▶ INFORMATION:
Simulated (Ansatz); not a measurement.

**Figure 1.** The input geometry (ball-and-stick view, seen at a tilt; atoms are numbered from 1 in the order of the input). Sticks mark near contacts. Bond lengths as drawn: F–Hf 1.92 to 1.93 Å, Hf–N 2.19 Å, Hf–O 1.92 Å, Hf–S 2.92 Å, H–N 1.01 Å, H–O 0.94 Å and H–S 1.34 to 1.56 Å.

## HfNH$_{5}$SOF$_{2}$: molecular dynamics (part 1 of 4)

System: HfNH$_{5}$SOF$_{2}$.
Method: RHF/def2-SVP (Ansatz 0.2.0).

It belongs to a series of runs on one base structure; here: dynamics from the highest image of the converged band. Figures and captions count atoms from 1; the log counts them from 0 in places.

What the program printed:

▶ EXERCISE: Each entry is to be given again, exactly as it stands.

▶ ANSWER SECTION:
Simulated (Ansatz); not a measurement.

**Figure 1.** The input geometry (ball-and-stick view, seen at a tilt; atoms are numbered from 1 in the order of the input). Sticks mark near contacts. Bond lengths as drawn: F–Hf 1.92 to 1.93 Å, Hf–N 2.19 Å, Hf–O 1.92 Å, Hf–S 2.92 Å, H–N 1.01 Å, H–O 0.94 Å and H–S 1.34 to 1.56 Å.

## HfNH$_{5}$SOF$_{2}$: molecular dynamics (part 1 of 4)

System: HfNH$_{5}$SOF$_{2}$.
Method: RHF/def2-SVP (Ansatz 0.2.0).

It belongs to a series of runs on one base structure; here: dynamics from the highest image of the converged band. Figures and captions count atoms from 1; the log counts them from 0 in places.

What the program printed:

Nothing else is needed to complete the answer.